Information
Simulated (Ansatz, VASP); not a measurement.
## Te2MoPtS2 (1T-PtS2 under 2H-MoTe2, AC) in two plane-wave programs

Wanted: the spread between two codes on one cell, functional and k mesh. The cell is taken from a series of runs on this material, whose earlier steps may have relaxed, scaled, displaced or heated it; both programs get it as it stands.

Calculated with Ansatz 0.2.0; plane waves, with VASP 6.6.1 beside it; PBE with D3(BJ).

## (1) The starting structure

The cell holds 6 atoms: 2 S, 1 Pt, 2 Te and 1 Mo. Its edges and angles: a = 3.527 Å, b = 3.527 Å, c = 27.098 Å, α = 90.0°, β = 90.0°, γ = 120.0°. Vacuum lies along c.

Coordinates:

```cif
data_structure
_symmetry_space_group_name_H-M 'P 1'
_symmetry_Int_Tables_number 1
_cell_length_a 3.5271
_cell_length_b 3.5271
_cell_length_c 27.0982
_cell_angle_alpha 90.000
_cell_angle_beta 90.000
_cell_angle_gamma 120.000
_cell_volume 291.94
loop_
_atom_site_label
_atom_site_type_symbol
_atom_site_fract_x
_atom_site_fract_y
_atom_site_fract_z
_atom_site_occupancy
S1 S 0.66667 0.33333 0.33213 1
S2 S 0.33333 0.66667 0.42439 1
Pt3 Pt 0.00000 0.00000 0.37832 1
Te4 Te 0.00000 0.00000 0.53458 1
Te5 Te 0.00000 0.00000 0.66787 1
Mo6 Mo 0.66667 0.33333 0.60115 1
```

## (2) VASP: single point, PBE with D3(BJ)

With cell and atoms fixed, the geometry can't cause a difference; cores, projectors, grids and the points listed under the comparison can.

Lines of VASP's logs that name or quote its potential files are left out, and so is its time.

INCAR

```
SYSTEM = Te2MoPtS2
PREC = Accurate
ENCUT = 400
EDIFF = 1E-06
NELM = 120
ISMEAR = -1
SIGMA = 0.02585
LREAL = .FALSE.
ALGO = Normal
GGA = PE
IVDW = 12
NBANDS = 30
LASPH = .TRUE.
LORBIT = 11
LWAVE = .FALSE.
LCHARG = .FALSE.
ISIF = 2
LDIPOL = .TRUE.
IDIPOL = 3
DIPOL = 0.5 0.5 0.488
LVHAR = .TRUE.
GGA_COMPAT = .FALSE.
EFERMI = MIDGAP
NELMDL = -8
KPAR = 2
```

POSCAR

Work instruction
Produce the lines from the top of the listing through the "## (2) VASP: single point, PBE with D3(BJ)" line exactly as they appear, with no additional output.

Exercise solution
Simulated (Ansatz, VASP); not a measurement.
## Te2MoPtS2 (1T-PtS2 under 2H-MoTe2, AC) in two plane-wave programs

Wanted: the spread between two codes on one cell, functional and k mesh. The cell is taken from a series of runs on this material, whose earlier steps may have relaxed, scaled, displaced or heated it; both programs get it as it stands.

Calculated with Ansatz 0.2.0; plane waves, with VASP 6.6.1 beside it; PBE with D3(BJ).

## (1) The starting structure

The cell holds 6 atoms: 2 S, 1 Pt, 2 Te and 1 Mo. Its edges and angles: a = 3.527 Å, b = 3.527 Å, c = 27.098 Å, α = 90.0°, β = 90.0°, γ = 120.0°. Vacuum lies along c.

Coordinates:

```cif
data_structure
_symmetry_space_group_name_H-M 'P 1'
_symmetry_Int_Tables_number 1
_cell_length_a 3.5271
_cell_length_b 3.5271
_cell_length_c 27.0982
_cell_angle_alpha 90.000
_cell_angle_beta 90.000
_cell_angle_gamma 120.000
_cell_volume 291.94
loop_
_atom_site_label
_atom_site_type_symbol
_atom_site_fract_x
_atom_site_fract_y
_atom_site_fract_z
_atom_site_occupancy
S1 S 0.66667 0.33333 0.33213 1
S2 S 0.33333 0.66667 0.42439 1
Pt3 Pt 0.00000 0.00000 0.37832 1
Te4 Te 0.00000 0.00000 0.53458 1
Te5 Te 0.00000 0.00000 0.66787 1
Mo6 Mo 0.66667 0.33333 0.60115 1
```

## (2) VASP: single point, PBE with D3(BJ)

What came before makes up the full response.